Return the data below exactly, stopping after the line with "# Sb2Eu2B2, r2SCAN: a".

=== Begin Enclosure ===
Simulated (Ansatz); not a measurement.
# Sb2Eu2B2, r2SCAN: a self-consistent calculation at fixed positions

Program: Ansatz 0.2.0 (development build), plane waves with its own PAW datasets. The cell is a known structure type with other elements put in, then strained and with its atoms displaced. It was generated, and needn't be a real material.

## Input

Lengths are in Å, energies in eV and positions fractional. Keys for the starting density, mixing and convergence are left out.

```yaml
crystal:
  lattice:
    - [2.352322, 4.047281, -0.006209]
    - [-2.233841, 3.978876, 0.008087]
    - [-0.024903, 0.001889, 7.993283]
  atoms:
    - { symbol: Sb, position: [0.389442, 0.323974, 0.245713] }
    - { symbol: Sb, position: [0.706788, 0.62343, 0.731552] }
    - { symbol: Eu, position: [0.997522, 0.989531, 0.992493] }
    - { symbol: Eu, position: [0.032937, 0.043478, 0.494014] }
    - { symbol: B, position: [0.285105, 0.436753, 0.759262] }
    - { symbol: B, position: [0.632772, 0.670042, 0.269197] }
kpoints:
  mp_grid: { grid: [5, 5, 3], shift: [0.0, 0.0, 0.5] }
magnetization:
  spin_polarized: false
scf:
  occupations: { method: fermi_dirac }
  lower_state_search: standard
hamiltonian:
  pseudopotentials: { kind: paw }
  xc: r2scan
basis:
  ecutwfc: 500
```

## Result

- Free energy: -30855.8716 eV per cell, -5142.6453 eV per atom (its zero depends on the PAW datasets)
=== End Enclosure ===

* Exercise output
Simulated (Ansatz); not a measurement.
# Sb2Eu2B2, r2SCAN: a self-consistent calculation at fixed positions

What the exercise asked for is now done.